* _Action item_: Output all of the data verbatim.

* _Data for analysis_:
-------

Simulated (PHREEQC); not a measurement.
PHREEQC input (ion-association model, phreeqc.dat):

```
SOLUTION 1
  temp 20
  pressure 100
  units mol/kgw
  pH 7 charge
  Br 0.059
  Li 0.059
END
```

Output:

-------

* _Exercise output_:
Simulated (PHREEQC); not a measurement.
PHREEQC input (ion-association model, phreeqc.dat):

```
SOLUTION 1
  temp 20
  pressure 100
  units mol/kgw
  pH 7 charge
  Br 0.059
  Li 0.059
END
```

Output:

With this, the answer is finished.